* BRIEF: Copy out each line of the material below with no changes.

#### PROVIDED DATA

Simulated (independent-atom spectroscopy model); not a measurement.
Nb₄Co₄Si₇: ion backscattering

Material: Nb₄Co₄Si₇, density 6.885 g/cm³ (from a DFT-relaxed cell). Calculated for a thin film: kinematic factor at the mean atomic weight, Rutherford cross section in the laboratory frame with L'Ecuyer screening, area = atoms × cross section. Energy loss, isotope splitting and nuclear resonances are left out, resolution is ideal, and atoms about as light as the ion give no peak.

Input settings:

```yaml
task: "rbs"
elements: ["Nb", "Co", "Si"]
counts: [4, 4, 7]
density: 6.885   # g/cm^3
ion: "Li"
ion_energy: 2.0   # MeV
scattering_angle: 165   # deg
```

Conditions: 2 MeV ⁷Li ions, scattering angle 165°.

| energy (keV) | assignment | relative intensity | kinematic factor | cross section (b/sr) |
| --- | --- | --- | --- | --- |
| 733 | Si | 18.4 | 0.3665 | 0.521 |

########

* WRITTEN RESPONSE:
Simulated (independent-atom spectroscopy model); not a measurement.
Nb₄Co₄Si₇: ion backscattering

Material: Nb₄Co₄Si₇, density 6.885 g/cm³ (from a DFT-relaxed cell). Calculated for a thin film: kinematic factor at the mean atomic weight, Rutherford cross section in the laboratory frame with L'Ecuyer screening, area = atoms × cross section. Energy loss, isotope splitting and nuclear resonances are left out, resolution is ideal, and atoms about as light as the ion give no peak.

Input settings:

```yaml
task: "rbs"
elements: ["Nb", "Co", "Si"]
counts: [4, 4, 7]
density: 6.885   # g/cm^3
ion: "Li"
ion_energy: 2.0   # MeV
scattering_angle: 165   # deg
```

Conditions: 2 MeV ⁷Li ions, scattering angle 165°.

| energy (keV) | assignment | relative intensity | kinematic factor | cross section (b/sr) |
| --- | --- | --- | --- | --- |
| 733 | Si | 18.4 | 0.3665 | 0.521 |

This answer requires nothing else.